▶ [Required action]:
Reproduce exactly the lines that run from the start of the records below to the line with "- PBE (Ansatz, a", inclusive.

○ ○ ○ ○ ○ ○ ○

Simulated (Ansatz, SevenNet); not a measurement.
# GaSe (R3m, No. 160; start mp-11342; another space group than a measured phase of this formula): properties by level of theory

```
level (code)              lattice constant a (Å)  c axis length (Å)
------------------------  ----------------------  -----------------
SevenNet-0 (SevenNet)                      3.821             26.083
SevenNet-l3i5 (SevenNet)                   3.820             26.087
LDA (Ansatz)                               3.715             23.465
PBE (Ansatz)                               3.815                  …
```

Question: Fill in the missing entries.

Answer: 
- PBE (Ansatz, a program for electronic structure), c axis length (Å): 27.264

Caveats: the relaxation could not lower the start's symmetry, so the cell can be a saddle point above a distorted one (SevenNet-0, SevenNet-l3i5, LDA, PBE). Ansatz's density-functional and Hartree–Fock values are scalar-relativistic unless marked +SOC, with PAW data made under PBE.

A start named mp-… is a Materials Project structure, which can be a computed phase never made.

○ ○ ○ ○ ○ ○ ○

▶ [Response area]:
Simulated (Ansatz, SevenNet); not a measurement.
# GaSe (R3m, No. 160; start mp-11342; another space group than a measured phase of this formula): properties by level of theory

```
level (code)              lattice constant a (Å)  c axis length (Å)
------------------------  ----------------------  -----------------
SevenNet-0 (SevenNet)                      3.821             26.083
SevenNet-l3i5 (SevenNet)                   3.820             26.087
LDA (Ansatz)                               3.715             23.465
PBE (Ansatz)                               3.815                  …
```

Question: Fill in the missing entries.

Answer: 
- PBE (Ansatz, a program for electronic structure), c axis length (Å): 27.264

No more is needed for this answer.